● ● ● ●

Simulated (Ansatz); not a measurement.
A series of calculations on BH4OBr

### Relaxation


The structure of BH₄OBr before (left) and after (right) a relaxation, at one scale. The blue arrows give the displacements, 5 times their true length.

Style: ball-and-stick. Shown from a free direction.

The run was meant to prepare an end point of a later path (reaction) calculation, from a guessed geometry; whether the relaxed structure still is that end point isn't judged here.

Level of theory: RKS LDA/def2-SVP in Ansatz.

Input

● ● ● ●

Output all of the data in full, exactly as given.

Solution:
Simulated (Ansatz); not a measurement.
A series of calculations on BH4OBr

### Relaxation


The structure of BH₄OBr before (left) and after (right) a relaxation, at one scale. The blue arrows give the displacements, 5 times their true length.

Style: ball-and-stick. Shown from a free direction.

The run was meant to prepare an end point of a later path (reaction) calculation, from a guessed geometry; whether the relaxed structure still is that end point isn't judged here.

Level of theory: RKS LDA/def2-SVP in Ansatz.

Input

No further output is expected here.